§ **Dataset records**:
========================================
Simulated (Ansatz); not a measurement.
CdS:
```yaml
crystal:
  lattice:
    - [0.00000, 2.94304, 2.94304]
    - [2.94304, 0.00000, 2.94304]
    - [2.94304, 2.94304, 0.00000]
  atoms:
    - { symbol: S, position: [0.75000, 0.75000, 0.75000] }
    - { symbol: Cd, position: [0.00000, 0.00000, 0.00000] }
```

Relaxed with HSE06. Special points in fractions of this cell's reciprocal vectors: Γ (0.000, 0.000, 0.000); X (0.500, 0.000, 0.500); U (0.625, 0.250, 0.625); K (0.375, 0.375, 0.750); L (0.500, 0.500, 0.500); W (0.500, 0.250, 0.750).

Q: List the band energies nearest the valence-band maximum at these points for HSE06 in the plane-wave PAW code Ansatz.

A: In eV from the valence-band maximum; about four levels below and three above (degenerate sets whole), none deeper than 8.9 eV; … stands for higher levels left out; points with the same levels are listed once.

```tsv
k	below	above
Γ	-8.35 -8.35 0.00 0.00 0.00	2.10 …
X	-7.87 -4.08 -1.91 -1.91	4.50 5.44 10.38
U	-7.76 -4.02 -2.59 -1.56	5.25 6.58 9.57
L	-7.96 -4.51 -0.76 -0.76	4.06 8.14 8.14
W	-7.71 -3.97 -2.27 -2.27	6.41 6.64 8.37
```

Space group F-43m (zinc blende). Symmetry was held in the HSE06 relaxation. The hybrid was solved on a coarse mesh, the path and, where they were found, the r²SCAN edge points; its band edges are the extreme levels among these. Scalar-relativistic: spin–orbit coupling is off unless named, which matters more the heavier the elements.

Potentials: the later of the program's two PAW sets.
========================================

§ **Assigned task**: Exact reproduction is required. Give the lines of the data from its first line through the line containing "Q: List the", and no others.

§ **Answer section**:
Simulated (Ansatz); not a measurement.
CdS:
```yaml
crystal:
  lattice:
    - [0.00000, 2.94304, 2.94304]
    - [2.94304, 0.00000, 2.94304]
    - [2.94304, 2.94304, 0.00000]
  atoms:
    - { symbol: S, position: [0.75000, 0.75000, 0.75000] }
    - { symbol: Cd, position: [0.00000, 0.00000, 0.00000] }
```

Relaxed with HSE06. Special points in fractions of this cell's reciprocal vectors: Γ (0.000, 0.000, 0.000); X (0.500, 0.000, 0.500); U (0.625, 0.250, 0.625); K (0.375, 0.375, 0.750); L (0.500, 0.500, 0.500); W (0.500, 0.250, 0.750).

Q: List the band energies nearest the valence-band maximum at these points for HSE06 in the plane-wave PAW code Ansatz.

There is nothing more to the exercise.